__________
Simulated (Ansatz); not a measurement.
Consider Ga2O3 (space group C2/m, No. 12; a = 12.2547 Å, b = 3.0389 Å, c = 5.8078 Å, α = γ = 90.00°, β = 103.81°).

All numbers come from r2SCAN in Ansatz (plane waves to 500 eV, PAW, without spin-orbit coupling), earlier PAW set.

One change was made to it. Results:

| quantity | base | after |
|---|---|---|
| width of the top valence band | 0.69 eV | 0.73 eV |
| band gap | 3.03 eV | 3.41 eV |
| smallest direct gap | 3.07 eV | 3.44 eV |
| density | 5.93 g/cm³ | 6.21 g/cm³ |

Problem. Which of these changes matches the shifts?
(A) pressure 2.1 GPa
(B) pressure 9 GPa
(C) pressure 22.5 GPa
__________

Print again the lines of the entries above that fall between the line holding "Problem. Which of" and the line holding "(B) pressure 9 GPa", inclusive, exactly as they stand.

Problem. Which of these changes matches the shifts?
(A) pressure 2.1 GPa
(B) pressure 9 GPa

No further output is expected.